Work instruction:
Output each entry in full so that the result matches the data exactly.

Provided information:
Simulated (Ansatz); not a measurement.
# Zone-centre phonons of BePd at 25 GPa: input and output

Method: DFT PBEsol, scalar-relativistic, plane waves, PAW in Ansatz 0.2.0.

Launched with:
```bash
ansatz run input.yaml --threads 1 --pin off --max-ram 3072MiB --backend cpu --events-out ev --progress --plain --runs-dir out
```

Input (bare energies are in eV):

Your response:
Simulated (Ansatz); not a measurement.
# Zone-centre phonons of BePd at 25 GPa: input and output

Method: DFT PBEsol, scalar-relativistic, plane waves, PAW in Ansatz 0.2.0.

Launched with:
```bash
ansatz run input.yaml --threads 1 --pin off --max-ram 3072MiB --backend cpu --events-out ev --progress --plain --runs-dir out
```

Input (bare energies are in eV):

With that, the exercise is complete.